• • • • •

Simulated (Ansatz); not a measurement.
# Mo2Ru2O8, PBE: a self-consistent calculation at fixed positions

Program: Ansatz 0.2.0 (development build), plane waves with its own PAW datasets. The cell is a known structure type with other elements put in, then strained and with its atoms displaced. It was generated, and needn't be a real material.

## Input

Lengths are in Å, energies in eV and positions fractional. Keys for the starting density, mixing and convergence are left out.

• • • • •

Your reply should contain each entry, copied without alteration.

Simulated (Ansatz); not a measurement.
# Mo2Ru2O8, PBE: a self-consistent calculation at fixed positions

Program: Ansatz 0.2.0 (development build), plane waves with its own PAW datasets. The cell is a known structure type with other elements put in, then strained and with its atoms displaced. It was generated, and needn't be a real material.

## Input

Lengths are in Å, energies in eV and positions fractional. Keys for the starting density, mixing and convergence are left out.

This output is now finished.